__Action item__.
The following data has a line with "## CH₆FNSi₂, SMILES" and a line with "Program: Ansatz 0.2.0, Python API.". Write out exactly those lines and all the lines between them.

** Opening Provided records block **

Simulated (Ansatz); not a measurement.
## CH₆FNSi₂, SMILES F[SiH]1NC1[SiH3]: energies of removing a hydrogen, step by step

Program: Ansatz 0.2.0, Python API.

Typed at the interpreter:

** Closing Provided records block **

__Your response__.
## CH₆FNSi₂, SMILES F[SiH]1NC1[SiH3]: energies of removing a hydrogen, step by step

Program: Ansatz 0.2.0, Python API.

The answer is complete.